• **Action item**
Give back the full listing that follows exactly as it reads.

• **Dataset**
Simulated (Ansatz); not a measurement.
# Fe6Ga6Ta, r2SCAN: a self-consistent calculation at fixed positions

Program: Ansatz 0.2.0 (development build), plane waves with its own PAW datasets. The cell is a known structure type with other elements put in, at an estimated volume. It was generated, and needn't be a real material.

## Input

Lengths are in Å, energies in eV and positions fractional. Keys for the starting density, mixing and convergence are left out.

• **Written solution**
Simulated (Ansatz); not a measurement.
# Fe6Ga6Ta, r2SCAN: a self-consistent calculation at fixed positions

Program: Ansatz 0.2.0 (development build), plane waves with its own PAW datasets. The cell is a known structure type with other elements put in, at an estimated volume. It was generated, and needn't be a real material.

## Input

Lengths are in Å, energies in eV and positions fractional. Keys for the starting density, mixing and convergence are left out.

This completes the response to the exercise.